• [Work item] Give back only the lines in the records below from the one with "Problem. Complete the blanks." to the one with "- RPBE, change", both inclusive, word for word.

• [Supplied data]
━━━━━━━━━━━━━━━━━━━━━━━━━━━━━━

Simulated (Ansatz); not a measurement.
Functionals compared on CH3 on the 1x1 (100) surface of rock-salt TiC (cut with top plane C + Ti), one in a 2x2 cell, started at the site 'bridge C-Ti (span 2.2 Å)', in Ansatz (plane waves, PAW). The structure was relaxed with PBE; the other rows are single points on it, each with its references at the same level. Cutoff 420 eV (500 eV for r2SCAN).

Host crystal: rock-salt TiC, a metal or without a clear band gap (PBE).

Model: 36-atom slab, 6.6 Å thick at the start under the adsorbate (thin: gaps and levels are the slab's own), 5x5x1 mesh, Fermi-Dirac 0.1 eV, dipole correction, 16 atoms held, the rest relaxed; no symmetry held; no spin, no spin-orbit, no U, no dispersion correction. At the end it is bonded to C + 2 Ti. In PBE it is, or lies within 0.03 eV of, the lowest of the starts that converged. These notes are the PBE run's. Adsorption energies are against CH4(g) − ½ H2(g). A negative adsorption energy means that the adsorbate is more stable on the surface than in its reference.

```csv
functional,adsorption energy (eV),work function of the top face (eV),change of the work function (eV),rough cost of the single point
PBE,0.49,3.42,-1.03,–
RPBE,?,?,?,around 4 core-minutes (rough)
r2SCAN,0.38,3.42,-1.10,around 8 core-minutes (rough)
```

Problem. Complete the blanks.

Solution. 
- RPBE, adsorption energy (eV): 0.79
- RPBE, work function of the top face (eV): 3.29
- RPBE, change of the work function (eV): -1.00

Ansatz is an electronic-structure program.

━━━━━━━━━━━━━━━━━━━━━━━━━━━━━━

• [Task answer]
Problem. Complete the blanks.

Solution. 
- RPBE, adsorption energy (eV): 0.79
- RPBE, work function of the top face (eV): 3.29
- RPBE, change of the work function (eV): -1.00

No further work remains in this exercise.